Records supplied:
»»
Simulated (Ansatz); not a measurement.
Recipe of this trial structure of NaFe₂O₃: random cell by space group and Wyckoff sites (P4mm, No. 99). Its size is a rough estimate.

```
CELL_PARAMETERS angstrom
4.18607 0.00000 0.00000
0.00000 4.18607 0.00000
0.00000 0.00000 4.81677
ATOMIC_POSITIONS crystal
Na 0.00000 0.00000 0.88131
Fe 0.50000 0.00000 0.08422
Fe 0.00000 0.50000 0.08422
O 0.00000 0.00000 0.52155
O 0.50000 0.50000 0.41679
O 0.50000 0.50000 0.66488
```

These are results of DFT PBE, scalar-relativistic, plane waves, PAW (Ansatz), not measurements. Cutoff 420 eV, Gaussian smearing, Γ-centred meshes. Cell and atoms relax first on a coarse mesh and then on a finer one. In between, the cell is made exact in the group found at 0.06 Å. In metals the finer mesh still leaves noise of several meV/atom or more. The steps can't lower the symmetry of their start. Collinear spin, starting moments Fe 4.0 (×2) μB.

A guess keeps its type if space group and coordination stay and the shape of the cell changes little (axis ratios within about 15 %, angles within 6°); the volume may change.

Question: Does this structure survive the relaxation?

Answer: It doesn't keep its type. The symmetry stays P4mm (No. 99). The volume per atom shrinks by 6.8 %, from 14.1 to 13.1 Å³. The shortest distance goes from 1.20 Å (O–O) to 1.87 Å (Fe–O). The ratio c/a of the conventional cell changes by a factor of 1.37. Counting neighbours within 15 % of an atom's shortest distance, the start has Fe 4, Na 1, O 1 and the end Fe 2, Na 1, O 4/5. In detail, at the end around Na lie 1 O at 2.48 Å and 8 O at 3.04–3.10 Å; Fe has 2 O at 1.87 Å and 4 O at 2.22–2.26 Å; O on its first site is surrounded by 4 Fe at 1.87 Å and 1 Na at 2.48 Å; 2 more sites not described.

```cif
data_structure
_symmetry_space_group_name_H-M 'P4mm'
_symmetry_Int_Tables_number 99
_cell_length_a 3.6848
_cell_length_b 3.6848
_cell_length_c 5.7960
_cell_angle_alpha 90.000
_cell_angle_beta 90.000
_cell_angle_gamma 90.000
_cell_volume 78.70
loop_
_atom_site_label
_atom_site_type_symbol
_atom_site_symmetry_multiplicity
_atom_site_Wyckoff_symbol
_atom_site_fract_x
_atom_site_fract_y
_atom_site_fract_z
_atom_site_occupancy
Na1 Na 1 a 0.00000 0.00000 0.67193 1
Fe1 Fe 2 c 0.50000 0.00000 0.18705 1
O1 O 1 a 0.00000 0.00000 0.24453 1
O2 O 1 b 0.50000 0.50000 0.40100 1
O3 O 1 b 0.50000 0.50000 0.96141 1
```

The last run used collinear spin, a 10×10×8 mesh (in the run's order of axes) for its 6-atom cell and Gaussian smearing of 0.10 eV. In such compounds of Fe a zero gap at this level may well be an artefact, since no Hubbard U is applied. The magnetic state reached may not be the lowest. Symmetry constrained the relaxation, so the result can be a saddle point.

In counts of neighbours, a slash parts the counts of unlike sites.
««

Restate the listing exactly, starting at its first line and ending at the line where "Question: Does this" occurs; include both and no other lines.

Simulated (Ansatz); not a measurement.
Recipe of this trial structure of NaFe₂O₃: random cell by space group and Wyckoff sites (P4mm, No. 99). Its size is a rough estimate.

```
CELL_PARAMETERS angstrom
4.18607 0.00000 0.00000
0.00000 4.18607 0.00000
0.00000 0.00000 4.81677
ATOMIC_POSITIONS crystal
Na 0.00000 0.00000 0.88131
Fe 0.50000 0.00000 0.08422
Fe 0.00000 0.50000 0.08422
O 0.00000 0.00000 0.52155
O 0.50000 0.50000 0.41679
O 0.50000 0.50000 0.66488
```

These are results of DFT PBE, scalar-relativistic, plane waves, PAW (Ansatz), not measurements. Cutoff 420 eV, Gaussian smearing, Γ-centred meshes. Cell and atoms relax first on a coarse mesh and then on a finer one. In between, the cell is made exact in the group found at 0.06 Å. In metals the finer mesh still leaves noise of several meV/atom or more. The steps can't lower the symmetry of their start. Collinear spin, starting moments Fe 4.0 (×2) μB.

A guess keeps its type if space group and coordination stay and the shape of the cell changes little (axis ratios within about 15 %, angles within 6°); the volume may change.

Question: Does this structure survive the relaxation?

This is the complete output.